*WORK ITEM*.
Output, without any change, the listing below from its opening line up to and including the line with "# Where the electrons go in CsSnBr₃".

________________
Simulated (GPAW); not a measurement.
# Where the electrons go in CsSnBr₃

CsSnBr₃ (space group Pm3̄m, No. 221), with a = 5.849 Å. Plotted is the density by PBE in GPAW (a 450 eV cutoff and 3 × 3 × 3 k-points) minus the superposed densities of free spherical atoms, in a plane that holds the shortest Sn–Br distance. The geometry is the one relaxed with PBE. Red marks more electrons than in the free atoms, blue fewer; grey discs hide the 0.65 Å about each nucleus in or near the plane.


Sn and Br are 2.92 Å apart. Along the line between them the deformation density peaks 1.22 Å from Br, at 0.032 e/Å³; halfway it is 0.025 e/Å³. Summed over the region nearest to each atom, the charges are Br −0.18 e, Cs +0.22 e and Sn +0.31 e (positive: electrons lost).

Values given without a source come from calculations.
________________

*TASK ANSWER*.
Simulated (GPAW); not a measurement.
# Where the electrons go in CsSnBr₃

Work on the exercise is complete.